LISTED RECORDS -
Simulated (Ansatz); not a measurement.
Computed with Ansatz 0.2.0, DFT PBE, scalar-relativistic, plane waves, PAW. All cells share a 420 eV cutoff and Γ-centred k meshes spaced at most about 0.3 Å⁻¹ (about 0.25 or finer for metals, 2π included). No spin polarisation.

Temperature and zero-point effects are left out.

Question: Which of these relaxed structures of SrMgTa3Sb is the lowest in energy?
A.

ACTIVITY -
Please reproduce the entire listing, exactly as shown.

PROBLEM SOLUTION -
Simulated (Ansatz); not a measurement.
Computed with Ansatz 0.2.0, DFT PBE, scalar-relativistic, plane waves, PAW. All cells share a 420 eV cutoff and Γ-centred k meshes spaced at most about 0.3 Å⁻¹ (about 0.25 or finer for metals, 2π included). No spin polarisation.

Temperature and zero-point effects are left out.

Question: Which of these relaxed structures of SrMgTa3Sb is the lowest in energy?
A.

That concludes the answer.